## STORED DATA:
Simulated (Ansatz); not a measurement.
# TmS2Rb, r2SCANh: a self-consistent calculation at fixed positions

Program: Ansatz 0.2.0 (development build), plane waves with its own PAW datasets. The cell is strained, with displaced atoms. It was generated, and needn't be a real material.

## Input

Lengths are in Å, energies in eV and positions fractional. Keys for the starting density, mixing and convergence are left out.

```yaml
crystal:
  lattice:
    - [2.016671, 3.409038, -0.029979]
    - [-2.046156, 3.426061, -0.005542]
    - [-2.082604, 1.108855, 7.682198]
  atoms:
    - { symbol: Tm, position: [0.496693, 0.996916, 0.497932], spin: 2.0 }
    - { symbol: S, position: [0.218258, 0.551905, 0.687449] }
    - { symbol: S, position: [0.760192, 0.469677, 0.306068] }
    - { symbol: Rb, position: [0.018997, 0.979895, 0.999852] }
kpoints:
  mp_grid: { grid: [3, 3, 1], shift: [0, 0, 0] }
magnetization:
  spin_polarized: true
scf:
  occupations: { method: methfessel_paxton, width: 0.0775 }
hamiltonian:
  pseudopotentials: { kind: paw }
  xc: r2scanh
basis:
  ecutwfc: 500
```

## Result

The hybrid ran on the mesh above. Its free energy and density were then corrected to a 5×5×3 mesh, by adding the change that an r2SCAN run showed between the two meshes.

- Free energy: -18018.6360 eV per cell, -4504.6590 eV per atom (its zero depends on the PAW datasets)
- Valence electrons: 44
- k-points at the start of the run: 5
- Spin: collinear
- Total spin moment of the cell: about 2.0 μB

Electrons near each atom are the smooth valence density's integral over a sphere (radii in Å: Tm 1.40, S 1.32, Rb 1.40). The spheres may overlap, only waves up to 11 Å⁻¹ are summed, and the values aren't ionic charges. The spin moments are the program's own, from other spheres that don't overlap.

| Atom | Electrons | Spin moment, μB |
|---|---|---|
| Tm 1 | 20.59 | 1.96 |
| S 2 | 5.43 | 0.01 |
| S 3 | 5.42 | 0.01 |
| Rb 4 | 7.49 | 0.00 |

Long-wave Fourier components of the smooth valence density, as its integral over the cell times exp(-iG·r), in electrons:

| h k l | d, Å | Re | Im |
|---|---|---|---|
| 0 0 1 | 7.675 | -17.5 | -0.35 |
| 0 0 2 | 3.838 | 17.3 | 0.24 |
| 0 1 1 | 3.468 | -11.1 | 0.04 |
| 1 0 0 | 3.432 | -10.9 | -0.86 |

## ACTIVITY:
Transcribe the records above from the line holding "Å | Re | Im |" down to the line holding "-11.1 | 0.04 |", inclusive, without adding anything.

## ANSWER BOX:
| h k l | d, Å | Re | Im |
|---|---|---|---|
| 0 0 1 | 7.675 | -17.5 | -0.35 |
| 0 0 2 | 3.838 | 17.3 | 0.24 |
| 0 1 1 | 3.468 | -11.1 | 0.04 |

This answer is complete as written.